Assigned task: Extract each record and reproduce it exactly.

········

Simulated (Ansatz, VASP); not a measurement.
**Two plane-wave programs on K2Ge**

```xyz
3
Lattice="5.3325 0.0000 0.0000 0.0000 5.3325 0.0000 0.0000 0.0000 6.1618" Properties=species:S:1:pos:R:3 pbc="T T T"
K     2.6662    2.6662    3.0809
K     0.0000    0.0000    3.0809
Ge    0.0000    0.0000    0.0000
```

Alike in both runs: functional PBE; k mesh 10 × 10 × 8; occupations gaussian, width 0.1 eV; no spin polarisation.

········

Task solution:
Simulated (Ansatz, VASP); not a measurement.
**Two plane-wave programs on K2Ge**

```xyz
3
Lattice="5.3325 0.0000 0.0000 0.0000 5.3325 0.0000 0.0000 0.0000 6.1618" Properties=species:S:1:pos:R:3 pbc="T T T"
K     2.6662    2.6662    3.0809
K     0.0000    0.0000    3.0809
Ge    0.0000    0.0000    0.0000
```

Alike in both runs: functional PBE; k mesh 10 × 10 × 8; occupations gaussian, width 0.1 eV; no spin polarisation.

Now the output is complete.